Assigned task - Start at the first line of the material below and retype each line through the one containing "4.545 | 41.974 |", exactly.

Information supplied -
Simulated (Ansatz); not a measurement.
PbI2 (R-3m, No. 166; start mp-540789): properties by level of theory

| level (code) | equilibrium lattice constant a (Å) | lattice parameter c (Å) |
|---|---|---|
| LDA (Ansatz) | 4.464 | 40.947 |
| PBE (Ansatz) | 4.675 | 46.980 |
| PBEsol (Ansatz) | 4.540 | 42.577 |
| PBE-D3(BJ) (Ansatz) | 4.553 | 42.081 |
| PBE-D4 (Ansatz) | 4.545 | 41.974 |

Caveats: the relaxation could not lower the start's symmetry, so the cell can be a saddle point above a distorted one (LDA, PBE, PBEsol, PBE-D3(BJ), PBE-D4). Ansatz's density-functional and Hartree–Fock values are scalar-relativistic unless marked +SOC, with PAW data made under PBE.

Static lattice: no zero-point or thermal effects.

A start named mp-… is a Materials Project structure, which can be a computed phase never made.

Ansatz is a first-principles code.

Task answer -
Simulated (Ansatz); not a measurement.
PbI2 (R-3m, No. 166; start mp-540789): properties by level of theory

| level (code) | equilibrium lattice constant a (Å) | lattice parameter c (Å) |
|---|---|---|
| LDA (Ansatz) | 4.464 | 40.947 |
| PBE (Ansatz) | 4.675 | 46.980 |
| PBEsol (Ansatz) | 4.540 | 42.577 |
| PBE-D3(BJ) (Ansatz) | 4.553 | 42.081 |
| PBE-D4 (Ansatz) | 4.545 | 41.974 |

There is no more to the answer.